● **Required action**:
Take the entries below and reproduce them word for word.

--- START ---

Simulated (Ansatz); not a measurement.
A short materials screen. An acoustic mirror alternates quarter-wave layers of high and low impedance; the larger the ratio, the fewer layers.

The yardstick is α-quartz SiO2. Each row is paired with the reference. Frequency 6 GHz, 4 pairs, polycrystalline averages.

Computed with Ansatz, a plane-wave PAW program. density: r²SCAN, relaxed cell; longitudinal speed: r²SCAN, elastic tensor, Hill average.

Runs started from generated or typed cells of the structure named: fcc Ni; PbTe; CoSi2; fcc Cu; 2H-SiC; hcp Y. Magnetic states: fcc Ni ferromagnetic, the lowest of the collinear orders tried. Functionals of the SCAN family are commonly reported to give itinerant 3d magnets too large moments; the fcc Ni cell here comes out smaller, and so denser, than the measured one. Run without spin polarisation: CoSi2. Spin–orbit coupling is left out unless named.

--- END ---

● **Exercise answer**:
Simulated (Ansatz); not a measurement.
A short materials screen. An acoustic mirror alternates quarter-wave layers of high and low impedance; the larger the ratio, the fewer layers.

The yardstick is α-quartz SiO2. Each row is paired with the reference. Frequency 6 GHz, 4 pairs, polycrystalline averages.

Computed with Ansatz, a plane-wave PAW program. density: r²SCAN, relaxed cell; longitudinal speed: r²SCAN, elastic tensor, Hill average.

Runs started from generated or typed cells of the structure named: fcc Ni; PbTe; CoSi2; fcc Cu; 2H-SiC; hcp Y. Magnetic states: fcc Ni ferromagnetic, the lowest of the collinear orders tried. Functionals of the SCAN family are commonly reported to give itinerant 3d magnets too large moments; the fcc Ni cell here comes out smaller, and so denser, than the measured one. Run without spin polarisation: CoSi2. Spin–orbit coupling is left out unless named.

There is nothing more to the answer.